Data records:
• • • • • • •

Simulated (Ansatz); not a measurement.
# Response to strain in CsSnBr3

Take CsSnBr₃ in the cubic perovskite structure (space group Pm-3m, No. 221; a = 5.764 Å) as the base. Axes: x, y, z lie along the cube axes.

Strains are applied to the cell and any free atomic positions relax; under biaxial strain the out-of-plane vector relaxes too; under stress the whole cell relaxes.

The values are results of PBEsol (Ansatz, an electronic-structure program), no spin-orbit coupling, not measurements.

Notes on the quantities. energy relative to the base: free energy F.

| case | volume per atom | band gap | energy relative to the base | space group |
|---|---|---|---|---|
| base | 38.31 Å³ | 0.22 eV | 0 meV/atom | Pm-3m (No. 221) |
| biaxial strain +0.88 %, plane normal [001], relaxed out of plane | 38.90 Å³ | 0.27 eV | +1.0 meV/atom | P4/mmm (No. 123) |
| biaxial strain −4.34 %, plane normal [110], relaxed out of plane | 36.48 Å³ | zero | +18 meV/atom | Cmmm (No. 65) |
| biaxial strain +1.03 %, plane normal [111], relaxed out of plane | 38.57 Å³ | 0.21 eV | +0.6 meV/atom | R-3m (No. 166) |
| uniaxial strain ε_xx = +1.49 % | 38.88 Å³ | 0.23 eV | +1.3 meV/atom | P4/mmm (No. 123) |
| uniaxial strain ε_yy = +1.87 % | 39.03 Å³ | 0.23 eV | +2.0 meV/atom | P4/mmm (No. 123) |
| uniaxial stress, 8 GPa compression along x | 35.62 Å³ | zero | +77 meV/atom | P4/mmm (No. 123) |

• • • • • • •

Exercise:
Each line of the material above should be restated word for word.

Task response:
Simulated (Ansatz); not a measurement.
# Response to strain in CsSnBr3

Take CsSnBr₃ in the cubic perovskite structure (space group Pm-3m, No. 221; a = 5.764 Å) as the base. Axes: x, y, z lie along the cube axes.

Strains are applied to the cell and any free atomic positions relax; under biaxial strain the out-of-plane vector relaxes too; under stress the whole cell relaxes.

The values are results of PBEsol (Ansatz, an electronic-structure program), no spin-orbit coupling, not measurements.

Notes on the quantities. energy relative to the base: free energy F.

| case | volume per atom | band gap | energy relative to the base | space group |
|---|---|---|---|---|
| base | 38.31 Å³ | 0.22 eV | 0 meV/atom | Pm-3m (No. 221) |
| biaxial strain +0.88 %, plane normal [001], relaxed out of plane | 38.90 Å³ | 0.27 eV | +1.0 meV/atom | P4/mmm (No. 123) |
| biaxial strain −4.34 %, plane normal [110], relaxed out of plane | 36.48 Å³ | zero | +18 meV/atom | Cmmm (No. 65) |
| biaxial strain +1.03 %, plane normal [111], relaxed out of plane | 38.57 Å³ | 0.21 eV | +0.6 meV/atom | R-3m (No. 166) |
| uniaxial strain ε_xx = +1.49 % | 38.88 Å³ | 0.23 eV | +1.3 meV/atom | P4/mmm (No. 123) |
| uniaxial strain ε_yy = +1.87 % | 39.03 Å³ | 0.23 eV | +2.0 meV/atom | P4/mmm (No. 123) |
| uniaxial stress, 8 GPa compression along x | 35.62 Å³ | zero | +77 meV/atom | P4/mmm (No. 123) |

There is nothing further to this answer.